- _DATA RECORDS_
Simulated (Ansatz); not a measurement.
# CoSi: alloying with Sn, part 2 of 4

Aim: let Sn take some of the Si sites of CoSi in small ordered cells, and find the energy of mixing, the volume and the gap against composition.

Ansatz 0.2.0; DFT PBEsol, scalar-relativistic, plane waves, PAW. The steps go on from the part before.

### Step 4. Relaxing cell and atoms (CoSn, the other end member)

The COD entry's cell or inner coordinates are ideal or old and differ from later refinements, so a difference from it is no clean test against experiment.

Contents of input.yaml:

- _WORK REQUEST_
Output exactly the lines of the material above from the one containing "### Step 4." up to and including the one containing "The COD entry's".

- _TASK RESPONSE_
### Step 4. Relaxing cell and atoms (CoSn, the other end member)

The COD entry's cell or inner coordinates are ideal or old and differ from later refinements, so a difference from it is no clean test against experiment.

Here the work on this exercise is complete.